> Work task
An exact copy of all the data is required.

** Listed records follows **

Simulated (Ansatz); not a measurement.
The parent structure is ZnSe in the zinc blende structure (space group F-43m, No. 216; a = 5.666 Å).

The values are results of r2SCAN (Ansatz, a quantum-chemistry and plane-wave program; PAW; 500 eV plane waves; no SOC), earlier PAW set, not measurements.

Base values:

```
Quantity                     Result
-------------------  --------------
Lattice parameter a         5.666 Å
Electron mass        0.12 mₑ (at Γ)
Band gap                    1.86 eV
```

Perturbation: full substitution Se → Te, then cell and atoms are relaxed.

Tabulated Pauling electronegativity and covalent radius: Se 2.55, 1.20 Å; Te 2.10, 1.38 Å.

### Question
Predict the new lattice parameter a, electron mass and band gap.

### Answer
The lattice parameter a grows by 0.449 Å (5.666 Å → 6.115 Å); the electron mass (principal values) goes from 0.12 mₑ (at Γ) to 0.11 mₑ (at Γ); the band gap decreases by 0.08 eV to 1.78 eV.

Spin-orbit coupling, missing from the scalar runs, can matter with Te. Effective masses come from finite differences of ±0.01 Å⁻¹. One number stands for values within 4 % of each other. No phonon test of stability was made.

** End of Listed records **

> Your response
Simulated (Ansatz); not a measurement.
The parent structure is ZnSe in the zinc blende structure (space group F-43m, No. 216; a = 5.666 Å).

The values are results of r2SCAN (Ansatz, a quantum-chemistry and plane-wave program; PAW; 500 eV plane waves; no SOC), earlier PAW set, not measurements.

Base values:

```
Quantity                     Result
-------------------  --------------
Lattice parameter a         5.666 Å
Electron mass        0.12 mₑ (at Γ)
Band gap                    1.86 eV
```

Perturbation: full substitution Se → Te, then cell and atoms are relaxed.

Tabulated Pauling electronegativity and covalent radius: Se 2.55, 1.20 Å; Te 2.10, 1.38 Å.

### Question
Predict the new lattice parameter a, electron mass and band gap.

### Answer
The lattice parameter a grows by 0.449 Å (5.666 Å → 6.115 Å); the electron mass (principal values) goes from 0.12 mₑ (at Γ) to 0.11 mₑ (at Γ); the band gap decreases by 0.08 eV to 1.78 eV.

Spin-orbit coupling, missing from the scalar runs, can matter with Te. Effective masses come from finite differences of ±0.01 Å⁻¹. One number stands for values within 4 % of each other. No phonon test of stability was made.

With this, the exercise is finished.